Start of Block

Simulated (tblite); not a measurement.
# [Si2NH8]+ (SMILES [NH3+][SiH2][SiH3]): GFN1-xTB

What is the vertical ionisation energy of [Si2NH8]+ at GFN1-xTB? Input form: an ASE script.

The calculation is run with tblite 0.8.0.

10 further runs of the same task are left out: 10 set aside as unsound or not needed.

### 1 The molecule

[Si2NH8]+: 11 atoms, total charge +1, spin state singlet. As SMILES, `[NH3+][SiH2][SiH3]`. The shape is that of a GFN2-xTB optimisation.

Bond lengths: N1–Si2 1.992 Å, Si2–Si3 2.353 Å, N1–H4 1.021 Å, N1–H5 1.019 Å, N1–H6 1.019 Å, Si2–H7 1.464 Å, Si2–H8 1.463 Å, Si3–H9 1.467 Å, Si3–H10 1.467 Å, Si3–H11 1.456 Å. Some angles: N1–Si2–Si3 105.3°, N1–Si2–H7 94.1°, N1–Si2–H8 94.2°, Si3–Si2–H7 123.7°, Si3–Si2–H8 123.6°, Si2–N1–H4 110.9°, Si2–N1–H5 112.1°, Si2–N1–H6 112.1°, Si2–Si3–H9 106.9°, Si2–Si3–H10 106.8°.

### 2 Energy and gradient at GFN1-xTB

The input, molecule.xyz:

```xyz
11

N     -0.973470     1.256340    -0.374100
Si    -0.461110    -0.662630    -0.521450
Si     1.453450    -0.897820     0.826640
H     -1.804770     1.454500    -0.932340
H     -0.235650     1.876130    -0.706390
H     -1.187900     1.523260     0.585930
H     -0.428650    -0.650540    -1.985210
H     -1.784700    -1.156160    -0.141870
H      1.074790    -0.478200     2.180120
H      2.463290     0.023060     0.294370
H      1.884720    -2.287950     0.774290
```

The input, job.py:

End of Block

▶ ASSIGNMENT:
Please return the lines above exactly, from the first one down to the line with "### 1 The molecule", and stop after that line.

▶ RESPONSE BOX:
Simulated (tblite); not a measurement.
# [Si2NH8]+ (SMILES [NH3+][SiH2][SiH3]): GFN1-xTB

What is the vertical ionisation energy of [Si2NH8]+ at GFN1-xTB? Input form: an ASE script.

The calculation is run with tblite 0.8.0.

10 further runs of the same task are left out: 10 set aside as unsound or not needed.

### 1 The molecule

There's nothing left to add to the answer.